------------

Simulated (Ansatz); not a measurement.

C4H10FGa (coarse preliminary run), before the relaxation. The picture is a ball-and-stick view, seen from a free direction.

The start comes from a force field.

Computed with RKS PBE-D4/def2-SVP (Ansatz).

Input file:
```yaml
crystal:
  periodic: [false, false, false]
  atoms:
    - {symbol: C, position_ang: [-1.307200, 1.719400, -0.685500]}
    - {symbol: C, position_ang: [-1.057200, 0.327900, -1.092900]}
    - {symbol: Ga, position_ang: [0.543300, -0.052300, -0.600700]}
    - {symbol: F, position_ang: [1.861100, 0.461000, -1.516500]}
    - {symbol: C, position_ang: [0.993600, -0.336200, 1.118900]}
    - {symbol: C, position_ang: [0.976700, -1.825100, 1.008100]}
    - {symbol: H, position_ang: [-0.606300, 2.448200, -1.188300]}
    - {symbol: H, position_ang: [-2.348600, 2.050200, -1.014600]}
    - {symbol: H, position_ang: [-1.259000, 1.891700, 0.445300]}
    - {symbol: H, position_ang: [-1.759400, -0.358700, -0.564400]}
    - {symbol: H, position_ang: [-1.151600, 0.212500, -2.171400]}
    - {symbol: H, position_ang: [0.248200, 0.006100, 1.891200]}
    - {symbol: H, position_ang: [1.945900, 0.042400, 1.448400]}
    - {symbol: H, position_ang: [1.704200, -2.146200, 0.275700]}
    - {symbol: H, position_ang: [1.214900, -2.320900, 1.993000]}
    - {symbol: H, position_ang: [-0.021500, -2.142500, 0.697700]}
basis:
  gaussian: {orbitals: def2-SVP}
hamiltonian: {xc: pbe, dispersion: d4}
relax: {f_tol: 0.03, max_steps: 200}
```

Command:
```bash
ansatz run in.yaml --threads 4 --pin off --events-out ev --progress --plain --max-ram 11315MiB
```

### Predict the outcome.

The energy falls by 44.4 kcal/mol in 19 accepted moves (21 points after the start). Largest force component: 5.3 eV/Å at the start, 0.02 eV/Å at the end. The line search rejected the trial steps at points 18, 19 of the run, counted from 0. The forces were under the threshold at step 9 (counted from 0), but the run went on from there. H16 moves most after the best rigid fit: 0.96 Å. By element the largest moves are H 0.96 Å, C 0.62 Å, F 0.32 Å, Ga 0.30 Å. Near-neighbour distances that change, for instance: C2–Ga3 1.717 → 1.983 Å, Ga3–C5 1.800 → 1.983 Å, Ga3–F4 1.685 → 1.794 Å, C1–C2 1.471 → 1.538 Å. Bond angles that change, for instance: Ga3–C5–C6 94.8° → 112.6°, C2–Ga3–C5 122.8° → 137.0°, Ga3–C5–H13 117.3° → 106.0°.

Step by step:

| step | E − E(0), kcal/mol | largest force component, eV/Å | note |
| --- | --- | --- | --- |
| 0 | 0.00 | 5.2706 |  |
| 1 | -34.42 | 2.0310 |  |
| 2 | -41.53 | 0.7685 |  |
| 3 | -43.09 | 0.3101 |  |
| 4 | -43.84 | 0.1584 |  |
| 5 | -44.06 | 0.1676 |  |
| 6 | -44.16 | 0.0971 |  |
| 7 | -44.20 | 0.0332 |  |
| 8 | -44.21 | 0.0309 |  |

------------

**Required action**
From the very first line of the records down to the line with "### Predict the outcome.", please write out each line exactly, including both ends and no other lines.

**Written solution**
Simulated (Ansatz); not a measurement.

C4H10FGa (coarse preliminary run), before the relaxation. The picture is a ball-and-stick view, seen from a free direction.

The start comes from a force field.

Computed with RKS PBE-D4/def2-SVP (Ansatz).

Input file:
```yaml
crystal:
  periodic: [false, false, false]
  atoms:
    - {symbol: C, position_ang: [-1.307200, 1.719400, -0.685500]}
    - {symbol: C, position_ang: [-1.057200, 0.327900, -1.092900]}
    - {symbol: Ga, position_ang: [0.543300, -0.052300, -0.600700]}
    - {symbol: F, position_ang: [1.861100, 0.461000, -1.516500]}
    - {symbol: C, position_ang: [0.993600, -0.336200, 1.118900]}
    - {symbol: C, position_ang: [0.976700, -1.825100, 1.008100]}
    - {symbol: H, position_ang: [-0.606300, 2.448200, -1.188300]}
    - {symbol: H, position_ang: [-2.348600, 2.050200, -1.014600]}
    - {symbol: H, position_ang: [-1.259000, 1.891700, 0.445300]}
    - {symbol: H, position_ang: [-1.759400, -0.358700, -0.564400]}
    - {symbol: H, position_ang: [-1.151600, 0.212500, -2.171400]}
    - {symbol: H, position_ang: [0.248200, 0.006100, 1.891200]}
    - {symbol: H, position_ang: [1.945900, 0.042400, 1.448400]}
    - {symbol: H, position_ang: [1.704200, -2.146200, 0.275700]}
    - {symbol: H, position_ang: [1.214900, -2.320900, 1.993000]}
    - {symbol: H, position_ang: [-0.021500, -2.142500, 0.697700]}
basis:
  gaussian: {orbitals: def2-SVP}
hamiltonian: {xc: pbe, dispersion: d4}
relax: {f_tol: 0.03, max_steps: 200}
```

Command:
```bash
ansatz run in.yaml --threads 4 --pin off --events-out ev --progress --plain --max-ram 11315MiB
```

### Predict the outcome.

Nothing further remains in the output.